## Work request
The required output is the lines below from the line containing "4 stationary structures" to the line containing "### Rank them by energy, lowest first.", inclusive, retyped exactly. No other lines belong in it.

= = =

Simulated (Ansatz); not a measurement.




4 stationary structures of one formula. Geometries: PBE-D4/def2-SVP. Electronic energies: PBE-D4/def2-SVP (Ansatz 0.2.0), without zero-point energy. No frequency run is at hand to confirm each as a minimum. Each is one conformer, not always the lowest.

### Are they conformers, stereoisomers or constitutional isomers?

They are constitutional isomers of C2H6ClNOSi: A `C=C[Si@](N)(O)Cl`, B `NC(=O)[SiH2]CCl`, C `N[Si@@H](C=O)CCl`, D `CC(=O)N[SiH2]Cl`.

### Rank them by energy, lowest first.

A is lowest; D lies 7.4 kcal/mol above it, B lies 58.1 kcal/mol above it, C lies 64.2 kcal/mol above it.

= = =

## Exercise solution
4 stationary structures of one formula. Geometries: PBE-D4/def2-SVP. Electronic energies: PBE-D4/def2-SVP (Ansatz 0.2.0), without zero-point energy. No frequency run is at hand to confirm each as a minimum. Each is one conformer, not always the lowest.

### Are they conformers, stereoisomers or constitutional isomers?

They are constitutional isomers of C2H6ClNOSi: A `C=C[Si@](N)(O)Cl`, B `NC(=O)[SiH2]CCl`, C `N[Si@@H](C=O)CCl`, D `CC(=O)N[SiH2]Cl`.

### Rank them by energy, lowest first.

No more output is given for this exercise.